# # # # #
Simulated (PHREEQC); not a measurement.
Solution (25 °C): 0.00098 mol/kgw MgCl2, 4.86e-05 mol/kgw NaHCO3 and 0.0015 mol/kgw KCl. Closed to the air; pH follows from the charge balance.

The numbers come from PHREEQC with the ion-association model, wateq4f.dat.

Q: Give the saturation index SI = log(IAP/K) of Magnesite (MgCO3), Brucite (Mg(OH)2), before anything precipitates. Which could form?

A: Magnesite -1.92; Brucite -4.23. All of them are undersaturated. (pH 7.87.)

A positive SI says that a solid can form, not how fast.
# # # # #

[Required action]: Print the records verbatim, stopping after the "The numbers come" line.

[Written reply]:
Simulated (PHREEQC); not a measurement.
Solution (25 °C): 0.00098 mol/kgw MgCl2, 4.86e-05 mol/kgw NaHCO3 and 0.0015 mol/kgw KCl. Closed to the air; pH follows from the charge balance.

The numbers come from PHREEQC with the ion-association model, wateq4f.dat.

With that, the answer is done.